##### DATASET ENTRIES

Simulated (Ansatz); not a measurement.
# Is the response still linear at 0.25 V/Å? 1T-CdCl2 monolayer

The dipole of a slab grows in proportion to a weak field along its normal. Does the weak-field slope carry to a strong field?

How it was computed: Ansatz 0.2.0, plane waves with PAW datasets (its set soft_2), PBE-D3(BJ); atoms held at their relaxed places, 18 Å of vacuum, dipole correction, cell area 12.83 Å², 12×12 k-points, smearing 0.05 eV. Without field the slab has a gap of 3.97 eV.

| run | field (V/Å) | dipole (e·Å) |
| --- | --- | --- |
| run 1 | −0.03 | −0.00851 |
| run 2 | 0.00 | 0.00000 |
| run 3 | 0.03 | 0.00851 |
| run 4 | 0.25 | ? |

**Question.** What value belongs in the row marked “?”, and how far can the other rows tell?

##########

WORK TASK: All of the records above are to be returned exactly as they stand.

WRITTEN ANSWER:
Simulated (Ansatz); not a measurement.
# Is the response still linear at 0.25 V/Å? 1T-CdCl2 monolayer

The dipole of a slab grows in proportion to a weak field along its normal. Does the weak-field slope carry to a strong field?

How it was computed: Ansatz 0.2.0, plane waves with PAW datasets (its set soft_2), PBE-D3(BJ); atoms held at their relaxed places, 18 Å of vacuum, dipole correction, cell area 12.83 Å², 12×12 k-points, smearing 0.05 eV. Without field the slab has a gap of 3.97 eV.

| run | field (V/Å) | dipole (e·Å) |
| --- | --- | --- |
| run 1 | −0.03 | −0.00851 |
| run 2 | 0.00 | 0.00000 |
| run 3 | 0.03 | 0.00851 |
| run 4 | 0.25 | ? |

**Question.** What value belongs in the row marked “?”, and how far can the other rows tell?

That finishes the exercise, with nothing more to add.